> _Input data_
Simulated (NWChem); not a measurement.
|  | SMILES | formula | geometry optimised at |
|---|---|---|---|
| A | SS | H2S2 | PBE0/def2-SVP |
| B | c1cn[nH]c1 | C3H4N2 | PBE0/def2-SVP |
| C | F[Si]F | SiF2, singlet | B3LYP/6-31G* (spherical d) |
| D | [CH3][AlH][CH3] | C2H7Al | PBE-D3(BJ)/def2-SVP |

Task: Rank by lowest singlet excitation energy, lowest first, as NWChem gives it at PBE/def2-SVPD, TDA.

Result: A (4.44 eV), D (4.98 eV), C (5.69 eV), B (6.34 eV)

> _Required action_
Begin at the first line of the entries above and copy every line exactly, ending with the line that contains "Task: Rank by".

> _Response area_
Simulated (NWChem); not a measurement.
|  | SMILES | formula | geometry optimised at |
|---|---|---|---|
| A | SS | H2S2 | PBE0/def2-SVP |
| B | c1cn[nH]c1 | C3H4N2 | PBE0/def2-SVP |
| C | F[Si]F | SiF2, singlet | B3LYP/6-31G* (spherical d) |
| D | [CH3][AlH][CH3] | C2H7Al | PBE-D3(BJ)/def2-SVP |

Task: Rank by lowest singlet excitation energy, lowest first, as NWChem gives it at PBE/def2-SVPD, TDA.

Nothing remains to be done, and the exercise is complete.